* _SUPPLIED ENTRIES_
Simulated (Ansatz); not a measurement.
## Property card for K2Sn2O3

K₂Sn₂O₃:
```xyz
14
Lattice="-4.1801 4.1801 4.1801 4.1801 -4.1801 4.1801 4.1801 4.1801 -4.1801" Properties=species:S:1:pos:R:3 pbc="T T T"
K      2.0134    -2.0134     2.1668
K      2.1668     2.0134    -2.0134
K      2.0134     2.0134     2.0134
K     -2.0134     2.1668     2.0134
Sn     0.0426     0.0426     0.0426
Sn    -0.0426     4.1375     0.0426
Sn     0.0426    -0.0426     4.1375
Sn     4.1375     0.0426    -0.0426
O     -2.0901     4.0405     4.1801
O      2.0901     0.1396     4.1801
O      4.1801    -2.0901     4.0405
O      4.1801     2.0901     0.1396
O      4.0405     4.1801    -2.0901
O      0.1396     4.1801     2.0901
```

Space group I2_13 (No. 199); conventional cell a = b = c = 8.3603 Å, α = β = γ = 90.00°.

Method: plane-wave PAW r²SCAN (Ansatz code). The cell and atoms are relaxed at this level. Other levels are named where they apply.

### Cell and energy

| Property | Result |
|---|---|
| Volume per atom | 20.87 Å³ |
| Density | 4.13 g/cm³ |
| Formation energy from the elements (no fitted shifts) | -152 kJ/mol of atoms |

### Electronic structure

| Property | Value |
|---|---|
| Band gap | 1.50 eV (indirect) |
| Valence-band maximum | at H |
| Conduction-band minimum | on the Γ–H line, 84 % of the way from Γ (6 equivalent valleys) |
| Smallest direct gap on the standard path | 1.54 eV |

* _ASSIGNMENT_
Print each line of the data exactly. Keep all of it.

* _WRITTEN RESPONSE_
Simulated (Ansatz); not a measurement.
## Property card for K2Sn2O3

K₂Sn₂O₃:
```xyz
14
Lattice="-4.1801 4.1801 4.1801 4.1801 -4.1801 4.1801 4.1801 4.1801 -4.1801" Properties=species:S:1:pos:R:3 pbc="T T T"
K      2.0134    -2.0134     2.1668
K      2.1668     2.0134    -2.0134
K      2.0134     2.0134     2.0134
K     -2.0134     2.1668     2.0134
Sn     0.0426     0.0426     0.0426
Sn    -0.0426     4.1375     0.0426
Sn     0.0426    -0.0426     4.1375
Sn     4.1375     0.0426    -0.0426
O     -2.0901     4.0405     4.1801
O      2.0901     0.1396     4.1801
O      4.1801    -2.0901     4.0405
O      4.1801     2.0901     0.1396
O      4.0405     4.1801    -2.0901
O      0.1396     4.1801     2.0901
```

Space group I2_13 (No. 199); conventional cell a = b = c = 8.3603 Å, α = β = γ = 90.00°.

Method: plane-wave PAW r²SCAN (Ansatz code). The cell and atoms are relaxed at this level. Other levels are named where they apply.

### Cell and energy

| Property | Result |
|---|---|
| Volume per atom | 20.87 Å³ |
| Density | 4.13 g/cm³ |
| Formation energy from the elements (no fitted shifts) | -152 kJ/mol of atoms |

### Electronic structure

| Property | Value |
|---|---|
| Band gap | 1.50 eV (indirect) |
| Valence-band maximum | at H |
| Conduction-band minimum | on the Γ–H line, 84 % of the way from Γ (6 equivalent valleys) |
| Smallest direct gap on the standard path | 1.54 eV |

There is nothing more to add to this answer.